INFORMATION
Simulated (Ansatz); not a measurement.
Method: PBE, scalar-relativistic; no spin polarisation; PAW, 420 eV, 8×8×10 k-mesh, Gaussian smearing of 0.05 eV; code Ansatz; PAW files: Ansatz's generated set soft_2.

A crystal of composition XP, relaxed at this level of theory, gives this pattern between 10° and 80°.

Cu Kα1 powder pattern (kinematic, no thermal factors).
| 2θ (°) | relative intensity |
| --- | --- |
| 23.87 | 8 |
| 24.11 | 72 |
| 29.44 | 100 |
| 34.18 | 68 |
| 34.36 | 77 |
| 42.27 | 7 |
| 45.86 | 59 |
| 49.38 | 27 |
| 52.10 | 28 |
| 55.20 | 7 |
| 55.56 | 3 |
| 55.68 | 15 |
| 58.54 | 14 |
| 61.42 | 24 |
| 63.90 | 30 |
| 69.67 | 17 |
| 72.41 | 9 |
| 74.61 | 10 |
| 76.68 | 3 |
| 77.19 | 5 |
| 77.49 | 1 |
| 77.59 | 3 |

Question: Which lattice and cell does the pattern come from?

WORK ORDER
Begin with the first line of the listing above and write out each line exactly, ending with the line that contains "74.61 | 10 |".

EXERCISE ANSWER
Simulated (Ansatz); not a measurement.
Method: PBE, scalar-relativistic; no spin polarisation; PAW, 420 eV, 8×8×10 k-mesh, Gaussian smearing of 0.05 eV; code Ansatz; PAW files: Ansatz's generated set soft_2.

A crystal of composition XP, relaxed at this level of theory, gives this pattern between 10° and 80°.

Cu Kα1 powder pattern (kinematic, no thermal factors).
| 2θ (°) | relative intensity |
| --- | --- |
| 23.87 | 8 |
| 24.11 | 72 |
| 29.44 | 100 |
| 34.18 | 68 |
| 34.36 | 77 |
| 42.27 | 7 |
| 45.86 | 59 |
| 49.38 | 27 |
| 52.10 | 28 |
| 55.20 | 7 |
| 55.56 | 3 |
| 55.68 | 15 |
| 58.54 | 14 |
| 61.42 | 24 |
| 63.90 | 30 |
| 69.67 | 17 |
| 72.41 | 9 |
| 74.61 | 10 |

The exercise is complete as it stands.